Retype the listing in full. Change nothing.

┌──
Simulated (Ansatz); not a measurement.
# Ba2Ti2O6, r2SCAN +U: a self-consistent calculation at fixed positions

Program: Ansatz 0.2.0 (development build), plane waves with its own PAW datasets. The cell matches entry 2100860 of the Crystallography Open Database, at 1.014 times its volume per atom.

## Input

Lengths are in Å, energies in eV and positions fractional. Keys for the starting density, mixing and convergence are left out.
└──

Exercise solution:
Simulated (Ansatz); not a measurement.
# Ba2Ti2O6, r2SCAN +U: a self-consistent calculation at fixed positions

Program: Ansatz 0.2.0 (development build), plane waves with its own PAW datasets. The cell matches entry 2100860 of the Crystallography Open Database, at 1.014 times its volume per atom.

## Input

Lengths are in Å, energies in eV and positions fractional. Keys for the starting density, mixing and convergence are left out.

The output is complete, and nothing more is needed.